▸ Dataset records
◆ ◆ ◆
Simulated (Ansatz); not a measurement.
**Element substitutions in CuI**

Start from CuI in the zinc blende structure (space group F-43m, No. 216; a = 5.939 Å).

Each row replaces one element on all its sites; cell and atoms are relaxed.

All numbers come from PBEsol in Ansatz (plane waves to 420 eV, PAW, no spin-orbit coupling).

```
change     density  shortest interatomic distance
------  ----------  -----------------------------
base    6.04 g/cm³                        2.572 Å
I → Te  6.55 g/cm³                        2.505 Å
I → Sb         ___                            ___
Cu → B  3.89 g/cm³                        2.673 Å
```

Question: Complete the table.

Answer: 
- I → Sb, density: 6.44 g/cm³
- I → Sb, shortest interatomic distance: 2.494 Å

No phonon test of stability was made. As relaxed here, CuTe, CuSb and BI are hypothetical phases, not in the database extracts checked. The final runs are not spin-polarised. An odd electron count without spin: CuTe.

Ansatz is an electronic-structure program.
◆ ◆ ◆

▸ Work task
In the entries above, please find the line with "substitutions in CuI**" and the line with "- I → Sb, shortest", then write out exactly those two lines and every line between them, and nothing more.

▸ Task solution
**Element substitutions in CuI**

Start from CuI in the zinc blende structure (space group F-43m, No. 216; a = 5.939 Å).

Each row replaces one element on all its sites; cell and atoms are relaxed.

All numbers come from PBEsol in Ansatz (plane waves to 420 eV, PAW, no spin-orbit coupling).

```
change     density  shortest interatomic distance
------  ----------  -----------------------------
base    6.04 g/cm³                        2.572 Å
I → Te  6.55 g/cm³                        2.505 Å
I → Sb         ___                            ___
Cu → B  3.89 g/cm³                        2.673 Å
```

Question: Complete the table.

Answer: 
- I → Sb, density: 6.44 g/cm³
- I → Sb, shortest interatomic distance: 2.494 Å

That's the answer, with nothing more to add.